The reply must return each line of the data exactly.

Start of DATASET EXTRACT
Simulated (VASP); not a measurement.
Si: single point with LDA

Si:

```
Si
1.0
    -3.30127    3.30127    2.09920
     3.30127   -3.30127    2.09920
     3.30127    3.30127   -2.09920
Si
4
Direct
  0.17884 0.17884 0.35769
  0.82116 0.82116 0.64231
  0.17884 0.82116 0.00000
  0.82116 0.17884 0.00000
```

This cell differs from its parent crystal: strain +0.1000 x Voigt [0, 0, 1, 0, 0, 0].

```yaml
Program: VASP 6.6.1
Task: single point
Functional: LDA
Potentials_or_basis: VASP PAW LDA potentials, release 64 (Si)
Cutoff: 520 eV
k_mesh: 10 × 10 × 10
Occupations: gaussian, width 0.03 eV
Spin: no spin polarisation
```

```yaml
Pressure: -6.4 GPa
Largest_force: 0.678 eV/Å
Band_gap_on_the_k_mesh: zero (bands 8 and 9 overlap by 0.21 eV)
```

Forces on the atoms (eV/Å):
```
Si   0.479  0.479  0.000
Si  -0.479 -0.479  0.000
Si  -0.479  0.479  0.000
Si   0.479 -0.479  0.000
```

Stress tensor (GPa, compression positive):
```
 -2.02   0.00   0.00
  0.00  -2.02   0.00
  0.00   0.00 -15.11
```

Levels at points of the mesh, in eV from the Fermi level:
End of DATASET EXTRACT

WRITTEN REPLY ▸
Simulated (VASP); not a measurement.
Si: single point with LDA

Si:

```
Si
1.0
    -3.30127    3.30127    2.09920
     3.30127   -3.30127    2.09920
     3.30127    3.30127   -2.09920
Si
4
Direct
  0.17884 0.17884 0.35769
  0.82116 0.82116 0.64231
  0.17884 0.82116 0.00000
  0.82116 0.17884 0.00000
```

This cell differs from its parent crystal: strain +0.1000 x Voigt [0, 0, 1, 0, 0, 0].

```yaml
Program: VASP 6.6.1
Task: single point
Functional: LDA
Potentials_or_basis: VASP PAW LDA potentials, release 64 (Si)
Cutoff: 520 eV
k_mesh: 10 × 10 × 10
Occupations: gaussian, width 0.03 eV
Spin: no spin polarisation
```

```yaml
Pressure: -6.4 GPa
Largest_force: 0.678 eV/Å
Band_gap_on_the_k_mesh: zero (bands 8 and 9 overlap by 0.21 eV)
```

Forces on the atoms (eV/Å):
```
Si   0.479  0.479  0.000
Si  -0.479 -0.479  0.000
Si  -0.479  0.479  0.000
Si   0.479 -0.479  0.000
```

Stress tensor (GPa, compression positive):
```
 -2.02   0.00   0.00
  0.00  -2.02   0.00
  0.00   0.00 -15.11
```

Levels at points of the mesh, in eV from the Fermi level:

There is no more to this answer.